[Records supplied]

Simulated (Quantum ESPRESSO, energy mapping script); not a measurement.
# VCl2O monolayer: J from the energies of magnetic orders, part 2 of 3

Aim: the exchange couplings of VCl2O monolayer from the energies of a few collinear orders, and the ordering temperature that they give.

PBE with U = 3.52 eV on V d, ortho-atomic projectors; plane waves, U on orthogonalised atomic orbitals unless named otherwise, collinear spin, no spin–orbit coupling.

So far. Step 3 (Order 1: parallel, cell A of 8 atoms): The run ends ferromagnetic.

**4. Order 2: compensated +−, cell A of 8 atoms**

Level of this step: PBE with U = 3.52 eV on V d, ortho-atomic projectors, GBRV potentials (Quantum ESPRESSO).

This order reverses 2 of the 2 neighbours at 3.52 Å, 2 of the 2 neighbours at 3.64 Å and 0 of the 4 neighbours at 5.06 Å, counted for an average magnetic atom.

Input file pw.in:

[/Records supplied]

Work order - Exact copies of the lines from the start of the data up to the line holding "This order reverses", both included, are all that is needed.

Response -
Simulated (Quantum ESPRESSO, energy mapping script); not a measurement.
# VCl2O monolayer: J from the energies of magnetic orders, part 2 of 3

Aim: the exchange couplings of VCl2O monolayer from the energies of a few collinear orders, and the ordering temperature that they give.

PBE with U = 3.52 eV on V d, ortho-atomic projectors; plane waves, U on orthogonalised atomic orbitals unless named otherwise, collinear spin, no spin–orbit coupling.

So far. Step 3 (Order 1: parallel, cell A of 8 atoms): The run ends ferromagnetic.

**4. Order 2: compensated +−, cell A of 8 atoms**

Level of this step: PBE with U = 3.52 eV on V d, ortho-atomic projectors, GBRV potentials (Quantum ESPRESSO).

This order reverses 2 of the 2 neighbours at 3.52 Å, 2 of the 2 neighbours at 3.64 Å and 0 of the 4 neighbours at 5.06 Å, counted for an average magnetic atom.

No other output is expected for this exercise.